§ **Work instruction**: Each line of the listing below, from the very first to the one that contains "The same sum", is to be retyped exactly as it stands.

§ **Entries provided**:
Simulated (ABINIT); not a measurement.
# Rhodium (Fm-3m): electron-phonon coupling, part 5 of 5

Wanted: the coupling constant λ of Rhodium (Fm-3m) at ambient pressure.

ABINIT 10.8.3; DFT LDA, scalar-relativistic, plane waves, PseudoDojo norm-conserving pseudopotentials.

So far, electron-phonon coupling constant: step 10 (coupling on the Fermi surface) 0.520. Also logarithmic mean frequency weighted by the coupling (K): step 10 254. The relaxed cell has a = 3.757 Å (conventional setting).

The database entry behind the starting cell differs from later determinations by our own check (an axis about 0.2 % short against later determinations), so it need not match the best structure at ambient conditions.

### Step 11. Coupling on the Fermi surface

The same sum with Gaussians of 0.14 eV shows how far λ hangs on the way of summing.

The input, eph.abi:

§ **Task response**:
Simulated (ABINIT); not a measurement.
# Rhodium (Fm-3m): electron-phonon coupling, part 5 of 5

Wanted: the coupling constant λ of Rhodium (Fm-3m) at ambient pressure.

ABINIT 10.8.3; DFT LDA, scalar-relativistic, plane waves, PseudoDojo norm-conserving pseudopotentials.

So far, electron-phonon coupling constant: step 10 (coupling on the Fermi surface) 0.520. Also logarithmic mean frequency weighted by the coupling (K): step 10 254. The relaxed cell has a = 3.757 Å (conventional setting).

The database entry behind the starting cell differs from later determinations by our own check (an axis about 0.2 % short against later determinations), so it need not match the best structure at ambient conditions.

### Step 11. Coupling on the Fermi surface

The same sum with Gaussians of 0.14 eV shows how far λ hangs on the way of summing.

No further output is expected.